### [REQUIREMENT]
Word for word, transcribe all the entries shown below.

### [AVAILABLE DATA]
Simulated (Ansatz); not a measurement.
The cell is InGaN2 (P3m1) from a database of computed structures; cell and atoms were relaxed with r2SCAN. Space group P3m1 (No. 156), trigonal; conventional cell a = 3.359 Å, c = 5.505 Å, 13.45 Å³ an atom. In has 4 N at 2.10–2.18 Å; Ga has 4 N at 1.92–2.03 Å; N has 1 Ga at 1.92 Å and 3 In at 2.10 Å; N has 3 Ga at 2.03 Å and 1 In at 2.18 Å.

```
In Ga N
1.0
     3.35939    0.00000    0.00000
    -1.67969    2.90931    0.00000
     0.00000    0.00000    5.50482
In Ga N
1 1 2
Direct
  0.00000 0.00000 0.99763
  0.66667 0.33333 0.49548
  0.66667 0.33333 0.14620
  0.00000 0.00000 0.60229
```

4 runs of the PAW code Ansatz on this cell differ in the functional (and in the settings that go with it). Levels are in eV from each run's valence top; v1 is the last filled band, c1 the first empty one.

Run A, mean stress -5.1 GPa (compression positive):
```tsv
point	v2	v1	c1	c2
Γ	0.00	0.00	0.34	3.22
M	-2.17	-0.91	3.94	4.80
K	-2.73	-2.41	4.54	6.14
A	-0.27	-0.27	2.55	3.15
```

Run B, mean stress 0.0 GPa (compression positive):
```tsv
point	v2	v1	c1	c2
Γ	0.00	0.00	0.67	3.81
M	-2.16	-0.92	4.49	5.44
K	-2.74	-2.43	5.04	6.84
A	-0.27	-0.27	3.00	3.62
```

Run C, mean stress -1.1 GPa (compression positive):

### [ANSWER SECTION]
Simulated (Ansatz); not a measurement.
The cell is InGaN2 (P3m1) from a database of computed structures; cell and atoms were relaxed with r2SCAN. Space group P3m1 (No. 156), trigonal; conventional cell a = 3.359 Å, c = 5.505 Å, 13.45 Å³ an atom. In has 4 N at 2.10–2.18 Å; Ga has 4 N at 1.92–2.03 Å; N has 1 Ga at 1.92 Å and 3 In at 2.10 Å; N has 3 Ga at 2.03 Å and 1 In at 2.18 Å.

```
In Ga N
1.0
     3.35939    0.00000    0.00000
    -1.67969    2.90931    0.00000
     0.00000    0.00000    5.50482
In Ga N
1 1 2
Direct
  0.00000 0.00000 0.99763
  0.66667 0.33333 0.49548
  0.66667 0.33333 0.14620
  0.00000 0.00000 0.60229
```

4 runs of the PAW code Ansatz on this cell differ in the functional (and in the settings that go with it). Levels are in eV from each run's valence top; v1 is the last filled band, c1 the first empty one.

Run A, mean stress -5.1 GPa (compression positive):
```tsv
point	v2	v1	c1	c2
Γ	0.00	0.00	0.34	3.22
M	-2.17	-0.91	3.94	4.80
K	-2.73	-2.41	4.54	6.14
A	-0.27	-0.27	2.55	3.15
```

Run B, mean stress 0.0 GPa (compression positive):
```tsv
point	v2	v1	c1	c2
Γ	0.00	0.00	0.67	3.81
M	-2.16	-0.92	4.49	5.44
K	-2.74	-2.43	5.04	6.84
A	-0.27	-0.27	3.00	3.62
```

Run C, mean stress -1.1 GPa (compression positive):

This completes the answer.